Retype the data below without altering anything.

══ RECORDS SUPPLIED ══

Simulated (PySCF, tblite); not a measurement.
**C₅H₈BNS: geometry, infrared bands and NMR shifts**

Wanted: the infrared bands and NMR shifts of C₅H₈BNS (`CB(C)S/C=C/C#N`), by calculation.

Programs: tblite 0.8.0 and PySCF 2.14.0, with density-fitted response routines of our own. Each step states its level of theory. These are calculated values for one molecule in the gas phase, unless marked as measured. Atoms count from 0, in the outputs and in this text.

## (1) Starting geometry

═══

## EXERCISE RESPONSE:
Simulated (PySCF, tblite); not a measurement.
**C₅H₈BNS: geometry, infrared bands and NMR shifts**

Wanted: the infrared bands and NMR shifts of C₅H₈BNS (`CB(C)S/C=C/C#N`), by calculation.

Programs: tblite 0.8.0 and PySCF 2.14.0, with density-fitted response routines of our own. Each step states its level of theory. These are calculated values for one molecule in the gas phase, unless marked as measured. Atoms count from 0, in the outputs and in this text.

## (1) Starting geometry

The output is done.